EXERCISE:
Give back all of the data exactly.

** Opening DATASET CONTENT block **

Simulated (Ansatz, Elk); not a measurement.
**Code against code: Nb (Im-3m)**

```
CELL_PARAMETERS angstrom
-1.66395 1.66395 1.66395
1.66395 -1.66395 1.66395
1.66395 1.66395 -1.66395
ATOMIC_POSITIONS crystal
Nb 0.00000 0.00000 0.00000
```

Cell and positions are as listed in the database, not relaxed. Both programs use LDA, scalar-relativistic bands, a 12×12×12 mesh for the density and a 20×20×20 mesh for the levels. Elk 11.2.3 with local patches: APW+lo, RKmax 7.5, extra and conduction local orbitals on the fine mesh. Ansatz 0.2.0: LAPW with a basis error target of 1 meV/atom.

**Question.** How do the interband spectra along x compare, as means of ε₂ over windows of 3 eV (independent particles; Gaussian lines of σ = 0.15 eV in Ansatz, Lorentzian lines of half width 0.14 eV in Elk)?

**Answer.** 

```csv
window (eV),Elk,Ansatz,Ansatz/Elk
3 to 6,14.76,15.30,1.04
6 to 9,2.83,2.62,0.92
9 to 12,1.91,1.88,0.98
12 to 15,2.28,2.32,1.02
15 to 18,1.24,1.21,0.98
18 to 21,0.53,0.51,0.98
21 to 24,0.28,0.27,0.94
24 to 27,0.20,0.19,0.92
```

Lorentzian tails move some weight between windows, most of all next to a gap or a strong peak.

** Closing DATASET CONTENT block **

TASK RESULT:
Simulated (Ansatz, Elk); not a measurement.
**Code against code: Nb (Im-3m)**

```
CELL_PARAMETERS angstrom
-1.66395 1.66395 1.66395
1.66395 -1.66395 1.66395
1.66395 1.66395 -1.66395
ATOMIC_POSITIONS crystal
Nb 0.00000 0.00000 0.00000
```

Cell and positions are as listed in the database, not relaxed. Both programs use LDA, scalar-relativistic bands, a 12×12×12 mesh for the density and a 20×20×20 mesh for the levels. Elk 11.2.3 with local patches: APW+lo, RKmax 7.5, extra and conduction local orbitals on the fine mesh. Ansatz 0.2.0: LAPW with a basis error target of 1 meV/atom.

**Question.** How do the interband spectra along x compare, as means of ε₂ over windows of 3 eV (independent particles; Gaussian lines of σ = 0.15 eV in Ansatz, Lorentzian lines of half width 0.14 eV in Elk)?

**Answer.** 

```csv
window (eV),Elk,Ansatz,Ansatz/Elk
3 to 6,14.76,15.30,1.04
6 to 9,2.83,2.62,0.92
9 to 12,1.91,1.88,0.98
12 to 15,2.28,2.32,1.02
15 to 18,1.24,1.21,0.98
18 to 21,0.53,0.51,0.98
21 to 24,0.28,0.27,0.94
24 to 27,0.20,0.19,0.92
```

Lorentzian tails move some weight between windows, most of all next to a gap or a strong peak.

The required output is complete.